### RECORDED DATA ###

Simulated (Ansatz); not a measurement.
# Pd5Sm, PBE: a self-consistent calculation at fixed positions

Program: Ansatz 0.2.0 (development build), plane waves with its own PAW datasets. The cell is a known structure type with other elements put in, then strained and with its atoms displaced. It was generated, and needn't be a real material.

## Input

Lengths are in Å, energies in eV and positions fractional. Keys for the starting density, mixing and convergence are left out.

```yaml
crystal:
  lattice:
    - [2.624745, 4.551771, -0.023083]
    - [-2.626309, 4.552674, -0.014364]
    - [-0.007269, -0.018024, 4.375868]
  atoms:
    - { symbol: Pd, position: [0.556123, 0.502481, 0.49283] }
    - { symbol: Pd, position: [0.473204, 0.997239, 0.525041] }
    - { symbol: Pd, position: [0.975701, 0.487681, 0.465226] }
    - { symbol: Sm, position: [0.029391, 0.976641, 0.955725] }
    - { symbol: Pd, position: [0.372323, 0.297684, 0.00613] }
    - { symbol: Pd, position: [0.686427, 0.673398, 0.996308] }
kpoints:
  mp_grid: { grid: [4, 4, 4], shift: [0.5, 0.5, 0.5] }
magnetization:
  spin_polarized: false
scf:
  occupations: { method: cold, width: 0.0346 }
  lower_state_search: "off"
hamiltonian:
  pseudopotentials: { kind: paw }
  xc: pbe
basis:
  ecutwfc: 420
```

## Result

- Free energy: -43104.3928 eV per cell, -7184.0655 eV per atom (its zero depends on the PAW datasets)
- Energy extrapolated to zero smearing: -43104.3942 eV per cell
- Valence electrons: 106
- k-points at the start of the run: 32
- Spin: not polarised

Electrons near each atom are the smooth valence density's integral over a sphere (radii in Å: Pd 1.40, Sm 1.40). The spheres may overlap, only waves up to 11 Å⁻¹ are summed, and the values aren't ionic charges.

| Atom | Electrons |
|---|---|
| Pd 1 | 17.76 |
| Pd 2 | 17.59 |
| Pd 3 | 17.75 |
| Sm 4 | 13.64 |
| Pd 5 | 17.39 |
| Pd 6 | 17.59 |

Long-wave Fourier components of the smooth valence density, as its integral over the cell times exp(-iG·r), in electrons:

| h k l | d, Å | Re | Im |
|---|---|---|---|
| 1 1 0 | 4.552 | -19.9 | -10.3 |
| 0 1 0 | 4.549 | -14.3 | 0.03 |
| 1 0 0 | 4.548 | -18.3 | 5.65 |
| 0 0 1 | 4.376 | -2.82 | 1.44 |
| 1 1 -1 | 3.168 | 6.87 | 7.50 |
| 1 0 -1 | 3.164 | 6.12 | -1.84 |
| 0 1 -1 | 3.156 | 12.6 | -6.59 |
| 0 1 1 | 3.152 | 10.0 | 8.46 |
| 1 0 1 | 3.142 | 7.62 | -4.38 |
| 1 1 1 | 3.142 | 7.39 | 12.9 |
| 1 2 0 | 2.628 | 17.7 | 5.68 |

###

• _ACTIVITY_: Up to and including the line with "6 | 17.59 |", repeat the entries exactly, beginning at their first line.

• _YOUR RESPONSE_:
Simulated (Ansatz); not a measurement.
# Pd5Sm, PBE: a self-consistent calculation at fixed positions

Program: Ansatz 0.2.0 (development build), plane waves with its own PAW datasets. The cell is a known structure type with other elements put in, then strained and with its atoms displaced. It was generated, and needn't be a real material.

## Input

Lengths are in Å, energies in eV and positions fractional. Keys for the starting density, mixing and convergence are left out.

```yaml
crystal:
  lattice:
    - [2.624745, 4.551771, -0.023083]
    - [-2.626309, 4.552674, -0.014364]
    - [-0.007269, -0.018024, 4.375868]
  atoms:
    - { symbol: Pd, position: [0.556123, 0.502481, 0.49283] }
    - { symbol: Pd, position: [0.473204, 0.997239, 0.525041] }
    - { symbol: Pd, position: [0.975701, 0.487681, 0.465226] }
    - { symbol: Sm, position: [0.029391, 0.976641, 0.955725] }
    - { symbol: Pd, position: [0.372323, 0.297684, 0.00613] }
    - { symbol: Pd, position: [0.686427, 0.673398, 0.996308] }
kpoints:
  mp_grid: { grid: [4, 4, 4], shift: [0.5, 0.5, 0.5] }
magnetization:
  spin_polarized: false
scf:
  occupations: { method: cold, width: 0.0346 }
  lower_state_search: "off"
hamiltonian:
  pseudopotentials: { kind: paw }
  xc: pbe
basis:
  ecutwfc: 420
```

## Result

- Free energy: -43104.3928 eV per cell, -7184.0655 eV per atom (its zero depends on the PAW datasets)
- Energy extrapolated to zero smearing: -43104.3942 eV per cell
- Valence electrons: 106
- k-points at the start of the run: 32
- Spin: not polarised

Electrons near each atom are the smooth valence density's integral over a sphere (radii in Å: Pd 1.40, Sm 1.40). The spheres may overlap, only waves up to 11 Å⁻¹ are summed, and the values aren't ionic charges.

| Atom | Electrons |
|---|---|
| Pd 1 | 17.76 |
| Pd 2 | 17.59 |
| Pd 3 | 17.75 |
| Sm 4 | 13.64 |
| Pd 5 | 17.39 |
| Pd 6 | 17.59 |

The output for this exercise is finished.